Record excerpts:
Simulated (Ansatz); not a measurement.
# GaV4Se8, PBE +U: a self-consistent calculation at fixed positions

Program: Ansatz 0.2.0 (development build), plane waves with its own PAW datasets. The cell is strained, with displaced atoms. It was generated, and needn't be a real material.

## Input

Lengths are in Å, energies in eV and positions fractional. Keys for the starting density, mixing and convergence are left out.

Work item: The task requires an exact transcription of all the data.

Response:
Simulated (Ansatz); not a measurement.
# GaV4Se8, PBE +U: a self-consistent calculation at fixed positions

Program: Ansatz 0.2.0 (development build), plane waves with its own PAW datasets. The cell is strained, with displaced atoms. It was generated, and needn't be a real material.

## Input

Lengths are in Å, energies in eV and positions fractional. Keys for the starting density, mixing and convergence are left out.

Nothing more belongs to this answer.